____ Dataset records

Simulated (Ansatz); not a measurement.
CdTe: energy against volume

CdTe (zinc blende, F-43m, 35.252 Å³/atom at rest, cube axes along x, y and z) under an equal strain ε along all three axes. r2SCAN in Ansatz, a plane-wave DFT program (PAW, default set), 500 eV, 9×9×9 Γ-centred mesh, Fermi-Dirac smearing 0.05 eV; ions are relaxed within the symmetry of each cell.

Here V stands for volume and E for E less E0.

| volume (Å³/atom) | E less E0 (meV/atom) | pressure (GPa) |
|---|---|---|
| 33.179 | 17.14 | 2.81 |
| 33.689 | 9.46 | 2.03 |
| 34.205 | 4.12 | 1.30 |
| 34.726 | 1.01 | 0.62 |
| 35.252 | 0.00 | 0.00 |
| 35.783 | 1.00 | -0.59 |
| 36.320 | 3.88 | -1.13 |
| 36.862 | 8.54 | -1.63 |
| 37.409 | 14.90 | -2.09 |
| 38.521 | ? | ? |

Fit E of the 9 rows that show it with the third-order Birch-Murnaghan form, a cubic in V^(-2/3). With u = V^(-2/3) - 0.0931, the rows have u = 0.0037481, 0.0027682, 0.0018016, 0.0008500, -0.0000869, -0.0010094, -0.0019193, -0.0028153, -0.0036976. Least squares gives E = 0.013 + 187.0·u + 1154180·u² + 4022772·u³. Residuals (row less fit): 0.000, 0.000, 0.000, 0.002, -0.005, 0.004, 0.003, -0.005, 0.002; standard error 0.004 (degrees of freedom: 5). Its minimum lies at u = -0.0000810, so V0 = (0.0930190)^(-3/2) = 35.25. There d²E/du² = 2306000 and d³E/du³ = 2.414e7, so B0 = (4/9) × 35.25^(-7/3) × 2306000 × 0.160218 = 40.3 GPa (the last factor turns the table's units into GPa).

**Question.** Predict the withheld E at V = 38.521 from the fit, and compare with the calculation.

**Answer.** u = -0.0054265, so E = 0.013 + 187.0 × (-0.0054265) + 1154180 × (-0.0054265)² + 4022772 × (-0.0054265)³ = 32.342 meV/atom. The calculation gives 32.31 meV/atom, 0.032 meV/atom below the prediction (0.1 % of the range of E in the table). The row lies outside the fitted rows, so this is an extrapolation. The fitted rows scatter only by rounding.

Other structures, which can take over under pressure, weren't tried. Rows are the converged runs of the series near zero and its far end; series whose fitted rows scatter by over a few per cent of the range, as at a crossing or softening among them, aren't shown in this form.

________

Brief: Could you copy exactly the lines from the first line of the records above through the line containing "38.521 | ? | ? |", both included, and nothing else?

Result:
Simulated (Ansatz); not a measurement.
CdTe: energy against volume

CdTe (zinc blende, F-43m, 35.252 Å³/atom at rest, cube axes along x, y and z) under an equal strain ε along all three axes. r2SCAN in Ansatz, a plane-wave DFT program (PAW, default set), 500 eV, 9×9×9 Γ-centred mesh, Fermi-Dirac smearing 0.05 eV; ions are relaxed within the symmetry of each cell.

Here V stands for volume and E for E less E0.

| volume (Å³/atom) | E less E0 (meV/atom) | pressure (GPa) |
|---|---|---|
| 33.179 | 17.14 | 2.81 |
| 33.689 | 9.46 | 2.03 |
| 34.205 | 4.12 | 1.30 |
| 34.726 | 1.01 | 0.62 |
| 35.252 | 0.00 | 0.00 |
| 35.783 | 1.00 | -0.59 |
| 36.320 | 3.88 | -1.13 |
| 36.862 | 8.54 | -1.63 |
| 37.409 | 14.90 | -2.09 |
| 38.521 | ? | ? |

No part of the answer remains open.